• _Information supplied_:
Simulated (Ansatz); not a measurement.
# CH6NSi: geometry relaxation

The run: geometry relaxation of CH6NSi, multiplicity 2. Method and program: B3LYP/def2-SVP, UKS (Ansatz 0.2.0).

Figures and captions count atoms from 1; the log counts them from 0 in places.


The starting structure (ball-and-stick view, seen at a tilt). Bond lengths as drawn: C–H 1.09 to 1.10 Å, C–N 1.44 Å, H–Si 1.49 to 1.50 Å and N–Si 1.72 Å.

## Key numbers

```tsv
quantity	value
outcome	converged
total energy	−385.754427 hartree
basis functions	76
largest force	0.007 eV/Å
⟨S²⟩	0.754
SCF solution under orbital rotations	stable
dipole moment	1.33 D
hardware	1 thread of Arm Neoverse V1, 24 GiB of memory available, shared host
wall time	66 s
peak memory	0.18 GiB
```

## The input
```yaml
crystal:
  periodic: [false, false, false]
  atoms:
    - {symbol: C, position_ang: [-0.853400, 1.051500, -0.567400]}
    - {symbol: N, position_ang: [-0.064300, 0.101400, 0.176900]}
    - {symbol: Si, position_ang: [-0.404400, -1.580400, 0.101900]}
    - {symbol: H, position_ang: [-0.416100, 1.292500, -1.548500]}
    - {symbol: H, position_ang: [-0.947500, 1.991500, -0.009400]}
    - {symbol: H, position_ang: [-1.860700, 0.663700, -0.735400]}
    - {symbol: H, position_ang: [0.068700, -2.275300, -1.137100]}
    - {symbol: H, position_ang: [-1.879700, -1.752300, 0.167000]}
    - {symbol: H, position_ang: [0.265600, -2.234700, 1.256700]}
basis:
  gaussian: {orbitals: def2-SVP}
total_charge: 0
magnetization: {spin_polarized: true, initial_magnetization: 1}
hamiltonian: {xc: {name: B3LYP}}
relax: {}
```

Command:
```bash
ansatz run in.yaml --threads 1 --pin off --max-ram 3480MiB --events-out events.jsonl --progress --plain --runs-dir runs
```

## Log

• _Exercise_: Going back to the entries above, set down exactly the lines that begin at the one with "The run: geometry" and end at the one with "Figures and captions", both included, and nothing else.

• _Task solution_:
The run: geometry relaxation of CH6NSi, multiplicity 2. Method and program: B3LYP/def2-SVP, UKS (Ansatz 0.2.0).

Figures and captions count atoms from 1; the log counts them from 0 in places.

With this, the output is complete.